=== Begin Enclosure ===

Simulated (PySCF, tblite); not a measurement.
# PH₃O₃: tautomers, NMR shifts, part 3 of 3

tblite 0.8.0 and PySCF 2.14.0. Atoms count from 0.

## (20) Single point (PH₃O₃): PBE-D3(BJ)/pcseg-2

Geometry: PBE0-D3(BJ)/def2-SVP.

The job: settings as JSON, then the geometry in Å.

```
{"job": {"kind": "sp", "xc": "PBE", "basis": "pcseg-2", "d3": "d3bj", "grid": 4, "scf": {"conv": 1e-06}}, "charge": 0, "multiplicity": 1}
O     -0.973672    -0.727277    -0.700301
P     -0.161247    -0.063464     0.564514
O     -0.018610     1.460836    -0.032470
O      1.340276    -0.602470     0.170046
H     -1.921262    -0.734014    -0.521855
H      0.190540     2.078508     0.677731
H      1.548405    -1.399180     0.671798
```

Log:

=== End Enclosure ===

# [WORK ORDER]
From the first line to the last, please quote the material above exactly.

# [TASK RESPONSE]
Simulated (PySCF, tblite); not a measurement.
# PH₃O₃: tautomers, NMR shifts, part 3 of 3

tblite 0.8.0 and PySCF 2.14.0. Atoms count from 0.

## (20) Single point (PH₃O₃): PBE-D3(BJ)/pcseg-2

Geometry: PBE0-D3(BJ)/def2-SVP.

The job: settings as JSON, then the geometry in Å.

```
{"job": {"kind": "sp", "xc": "PBE", "basis": "pcseg-2", "d3": "d3bj", "grid": 4, "scf": {"conv": 1e-06}}, "charge": 0, "multiplicity": 1}
O     -0.973672    -0.727277    -0.700301
P     -0.161247    -0.063464     0.564514
O     -0.018610     1.460836    -0.032470
O      1.340276    -0.602470     0.170046
H     -1.921262    -0.734014    -0.521855
H      0.190540     2.078508     0.677731
H      1.548405    -1.399180     0.671798
```

Log:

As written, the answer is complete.